• **ACTION ITEM**: Output, without alteration, the first line of the entries and each line after it, stopping with the line that contains "## 2. The energy".

• • • • • • •

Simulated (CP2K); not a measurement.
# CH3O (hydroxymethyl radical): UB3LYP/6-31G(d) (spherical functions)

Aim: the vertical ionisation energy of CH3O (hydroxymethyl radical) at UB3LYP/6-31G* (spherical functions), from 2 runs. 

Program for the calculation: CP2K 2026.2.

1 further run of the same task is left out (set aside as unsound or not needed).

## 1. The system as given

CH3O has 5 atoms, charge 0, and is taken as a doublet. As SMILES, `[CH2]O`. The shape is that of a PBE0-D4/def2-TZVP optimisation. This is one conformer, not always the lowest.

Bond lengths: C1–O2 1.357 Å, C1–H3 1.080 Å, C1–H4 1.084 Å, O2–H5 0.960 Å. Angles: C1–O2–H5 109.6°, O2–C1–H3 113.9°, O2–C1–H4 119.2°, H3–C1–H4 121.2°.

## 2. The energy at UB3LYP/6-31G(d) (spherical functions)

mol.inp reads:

• • • • • • •

• **WRITTEN RESPONSE**:
Simulated (CP2K); not a measurement.
# CH3O (hydroxymethyl radical): UB3LYP/6-31G(d) (spherical functions)

Aim: the vertical ionisation energy of CH3O (hydroxymethyl radical) at UB3LYP/6-31G* (spherical functions), from 2 runs. 

Program for the calculation: CP2K 2026.2.

1 further run of the same task is left out (set aside as unsound or not needed).

## 1. The system as given

CH3O has 5 atoms, charge 0, and is taken as a doublet. As SMILES, `[CH2]O`. The shape is that of a PBE0-D4/def2-TZVP optimisation. This is one conformer, not always the lowest.

Bond lengths: C1–O2 1.357 Å, C1–H3 1.080 Å, C1–H4 1.084 Å, O2–H5 0.960 Å. Angles: C1–O2–H5 109.6°, O2–C1–H3 113.9°, O2–C1–H4 119.2°, H3–C1–H4 121.2°.

## 2. The energy at UB3LYP/6-31G(d) (spherical functions)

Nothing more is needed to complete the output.